========================================================================

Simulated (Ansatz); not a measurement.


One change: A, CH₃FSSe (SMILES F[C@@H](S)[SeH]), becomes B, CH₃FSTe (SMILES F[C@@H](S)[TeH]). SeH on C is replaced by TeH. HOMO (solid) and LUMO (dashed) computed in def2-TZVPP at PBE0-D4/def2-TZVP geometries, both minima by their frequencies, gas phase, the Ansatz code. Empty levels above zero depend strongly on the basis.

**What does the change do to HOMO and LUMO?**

========================================================================

**TASK ITEM**
What this exercise calls for is a precise transcription of the material above.

**TASK SOLUTION**
Simulated (Ansatz); not a measurement.


One change: A, CH₃FSSe (SMILES F[C@@H](S)[SeH]), becomes B, CH₃FSTe (SMILES F[C@@H](S)[TeH]). SeH on C is replaced by TeH. HOMO (solid) and LUMO (dashed) computed in def2-TZVPP at PBE0-D4/def2-TZVP geometries, both minima by their frequencies, gas phase, the Ansatz code. Empty levels above zero depend strongly on the basis.

**What does the change do to HOMO and LUMO?**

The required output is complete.